◆ ASSIGNMENT
Restate all the data exactly, so that each line is the same as before.

◆ PROVIDED DATA
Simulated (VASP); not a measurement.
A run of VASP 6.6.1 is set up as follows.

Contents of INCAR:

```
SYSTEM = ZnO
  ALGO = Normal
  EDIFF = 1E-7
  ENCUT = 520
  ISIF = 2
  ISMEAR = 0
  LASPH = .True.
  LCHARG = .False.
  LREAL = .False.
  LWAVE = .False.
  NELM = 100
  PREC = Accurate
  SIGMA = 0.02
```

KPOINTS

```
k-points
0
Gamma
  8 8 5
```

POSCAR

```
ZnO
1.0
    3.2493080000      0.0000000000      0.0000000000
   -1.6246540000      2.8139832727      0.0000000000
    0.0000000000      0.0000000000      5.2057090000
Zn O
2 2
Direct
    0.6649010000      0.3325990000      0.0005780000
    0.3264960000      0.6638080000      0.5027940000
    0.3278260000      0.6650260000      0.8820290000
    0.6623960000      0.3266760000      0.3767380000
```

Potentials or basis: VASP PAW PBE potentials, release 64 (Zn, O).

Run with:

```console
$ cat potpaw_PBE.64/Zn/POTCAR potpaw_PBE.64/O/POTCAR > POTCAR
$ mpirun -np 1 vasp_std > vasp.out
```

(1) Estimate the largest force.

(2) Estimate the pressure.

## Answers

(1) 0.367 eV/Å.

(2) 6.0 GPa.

◆ ANSWER AREA
Simulated (VASP); not a measurement.
A run of VASP 6.6.1 is set up as follows.

Contents of INCAR:

```
SYSTEM = ZnO
  ALGO = Normal
  EDIFF = 1E-7
  ENCUT = 520
  ISIF = 2
  ISMEAR = 0
  LASPH = .True.
  LCHARG = .False.
  LREAL = .False.
  LWAVE = .False.
  NELM = 100
  PREC = Accurate
  SIGMA = 0.02
```

KPOINTS

```
k-points
0
Gamma
  8 8 5
```

POSCAR

```
ZnO
1.0
    3.2493080000      0.0000000000      0.0000000000
   -1.6246540000      2.8139832727      0.0000000000
    0.0000000000      0.0000000000      5.2057090000
Zn O
2 2
Direct
    0.6649010000      0.3325990000      0.0005780000
    0.3264960000      0.6638080000      0.5027940000
    0.3278260000      0.6650260000      0.8820290000
    0.6623960000      0.3266760000      0.3767380000
```

Potentials or basis: VASP PAW PBE potentials, release 64 (Zn, O).

Run with:

```console
$ cat potpaw_PBE.64/Zn/POTCAR potpaw_PBE.64/O/POTCAR > POTCAR
$ mpirun -np 1 vasp_std > vasp.out
```

(1) Estimate the largest force.

(2) Estimate the pressure.

## Answers

(1) 0.367 eV/Å.

(2) 6.0 GPa.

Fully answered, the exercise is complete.